● WORK ITEM: Please start at the first line of the records beneath and quote each line exactly, ending with the line containing "Task: What are".

● EXTRACTED INFORMATION:
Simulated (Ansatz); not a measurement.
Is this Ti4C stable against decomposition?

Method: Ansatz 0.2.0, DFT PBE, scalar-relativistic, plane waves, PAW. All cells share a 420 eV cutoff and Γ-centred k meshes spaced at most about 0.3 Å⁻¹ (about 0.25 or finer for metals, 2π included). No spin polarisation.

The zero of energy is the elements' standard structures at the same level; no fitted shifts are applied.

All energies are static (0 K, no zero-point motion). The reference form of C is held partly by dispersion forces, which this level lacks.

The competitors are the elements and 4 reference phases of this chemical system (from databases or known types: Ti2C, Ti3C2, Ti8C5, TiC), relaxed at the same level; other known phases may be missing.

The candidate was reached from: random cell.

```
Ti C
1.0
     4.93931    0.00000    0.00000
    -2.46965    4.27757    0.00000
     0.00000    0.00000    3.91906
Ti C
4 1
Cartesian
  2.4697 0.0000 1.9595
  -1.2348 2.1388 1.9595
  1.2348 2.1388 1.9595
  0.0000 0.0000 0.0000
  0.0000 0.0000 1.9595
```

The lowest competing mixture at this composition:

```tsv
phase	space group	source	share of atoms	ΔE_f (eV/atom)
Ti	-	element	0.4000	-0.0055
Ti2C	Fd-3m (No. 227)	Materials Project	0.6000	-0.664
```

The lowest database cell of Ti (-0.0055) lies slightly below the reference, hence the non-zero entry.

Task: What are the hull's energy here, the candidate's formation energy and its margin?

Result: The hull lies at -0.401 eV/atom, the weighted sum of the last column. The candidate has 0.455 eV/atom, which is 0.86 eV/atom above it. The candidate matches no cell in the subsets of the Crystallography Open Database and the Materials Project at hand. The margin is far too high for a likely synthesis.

● WRITTEN REPLY:
Simulated (Ansatz); not a measurement.
Is this Ti4C stable against decomposition?

Method: Ansatz 0.2.0, DFT PBE, scalar-relativistic, plane waves, PAW. All cells share a 420 eV cutoff and Γ-centred k meshes spaced at most about 0.3 Å⁻¹ (about 0.25 or finer for metals, 2π included). No spin polarisation.

The zero of energy is the elements' standard structures at the same level; no fitted shifts are applied.

All energies are static (0 K, no zero-point motion). The reference form of C is held partly by dispersion forces, which this level lacks.

The competitors are the elements and 4 reference phases of this chemical system (from databases or known types: Ti2C, Ti3C2, Ti8C5, TiC), relaxed at the same level; other known phases may be missing.

The candidate was reached from: random cell.

```
Ti C
1.0
     4.93931    0.00000    0.00000
    -2.46965    4.27757    0.00000
     0.00000    0.00000    3.91906
Ti C
4 1
Cartesian
  2.4697 0.0000 1.9595
  -1.2348 2.1388 1.9595
  1.2348 2.1388 1.9595
  0.0000 0.0000 0.0000
  0.0000 0.0000 1.9595
```

The lowest competing mixture at this composition:

```tsv
phase	space group	source	share of atoms	ΔE_f (eV/atom)
Ti	-	element	0.4000	-0.0055
Ti2C	Fd-3m (No. 227)	Materials Project	0.6000	-0.664
```

The lowest database cell of Ti (-0.0055) lies slightly below the reference, hence the non-zero entry.

Task: What are the hull's energy here, the candidate's formation energy and its margin?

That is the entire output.